Requirement:
One part of the entries below is wanted: the lines from the one containing "Computed with Ansatz" through the one containing "Summarise the run.". Write those out exactly and nothing else.

BEGIN
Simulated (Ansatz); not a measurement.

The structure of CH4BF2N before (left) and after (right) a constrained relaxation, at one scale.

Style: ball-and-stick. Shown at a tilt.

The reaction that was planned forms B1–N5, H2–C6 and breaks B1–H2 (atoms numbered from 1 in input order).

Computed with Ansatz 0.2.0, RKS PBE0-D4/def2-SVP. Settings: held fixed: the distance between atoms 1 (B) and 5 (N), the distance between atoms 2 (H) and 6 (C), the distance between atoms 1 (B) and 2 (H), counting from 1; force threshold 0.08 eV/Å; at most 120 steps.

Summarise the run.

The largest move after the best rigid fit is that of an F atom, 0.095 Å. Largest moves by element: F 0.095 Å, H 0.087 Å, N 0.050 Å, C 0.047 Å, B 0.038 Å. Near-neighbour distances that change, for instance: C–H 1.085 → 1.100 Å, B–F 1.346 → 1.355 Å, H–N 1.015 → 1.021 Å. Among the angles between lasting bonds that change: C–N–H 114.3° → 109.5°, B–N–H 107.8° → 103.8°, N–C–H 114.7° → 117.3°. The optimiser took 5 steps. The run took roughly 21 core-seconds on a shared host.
END

Exercise solution:
Computed with Ansatz 0.2.0, RKS PBE0-D4/def2-SVP. Settings: held fixed: the distance between atoms 1 (B) and 5 (N), the distance between atoms 2 (H) and 6 (C), the distance between atoms 1 (B) and 2 (H), counting from 1; force threshold 0.08 eV/Å; at most 120 steps.

Summarise the run.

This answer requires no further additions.